REQUIRED ACTION → Copy out the data below verbatim.

· · · · ·
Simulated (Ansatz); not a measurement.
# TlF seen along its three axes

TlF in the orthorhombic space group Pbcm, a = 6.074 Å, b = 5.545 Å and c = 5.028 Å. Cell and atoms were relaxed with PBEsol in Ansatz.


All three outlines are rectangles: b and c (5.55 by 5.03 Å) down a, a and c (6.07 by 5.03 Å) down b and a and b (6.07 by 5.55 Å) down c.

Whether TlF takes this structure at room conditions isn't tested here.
· · · · ·

YOUR SOLUTION →
Simulated (Ansatz); not a measurement.
# TlF seen along its three axes

TlF in the orthorhombic space group Pbcm, a = 6.074 Å, b = 5.545 Å and c = 5.028 Å. Cell and atoms were relaxed with PBEsol in Ansatz.


All three outlines are rectangles: b and c (5.55 by 5.03 Å) down a, a and c (6.07 by 5.03 Å) down b and a and b (6.07 by 5.55 Å) down c.

Whether TlF takes this structure at room conditions isn't tested here.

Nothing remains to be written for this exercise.